===============
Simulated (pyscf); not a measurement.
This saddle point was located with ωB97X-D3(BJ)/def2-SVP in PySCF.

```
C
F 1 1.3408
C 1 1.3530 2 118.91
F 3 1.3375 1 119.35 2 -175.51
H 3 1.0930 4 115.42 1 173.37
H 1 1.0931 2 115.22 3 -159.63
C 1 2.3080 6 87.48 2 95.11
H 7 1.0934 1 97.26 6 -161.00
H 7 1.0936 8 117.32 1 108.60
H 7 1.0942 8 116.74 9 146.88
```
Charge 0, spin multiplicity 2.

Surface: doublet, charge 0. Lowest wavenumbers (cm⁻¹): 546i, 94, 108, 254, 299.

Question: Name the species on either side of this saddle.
===============

Work instruction:
In the answer, each entry from the listing must be transcribed exactly.

Answer section:
Simulated (pyscf); not a measurement.
This saddle point was located with ωB97X-D3(BJ)/def2-SVP in PySCF.

```
C
F 1 1.3408
C 1 1.3530 2 118.91
F 3 1.3375 1 119.35 2 -175.51
H 3 1.0930 4 115.42 1 173.37
H 1 1.0931 2 115.22 3 -159.63
C 1 2.3080 6 87.48 2 95.11
H 7 1.0934 1 97.26 6 -161.00
H 7 1.0936 8 117.32 1 108.60
H 7 1.0942 8 116.74 9 146.88
```
Charge 0, spin multiplicity 2.

Surface: doublet, charge 0. Lowest wavenumbers (cm⁻¹): 546i, 94, 108, 254, 299.

Question: Name the species on either side of this saddle.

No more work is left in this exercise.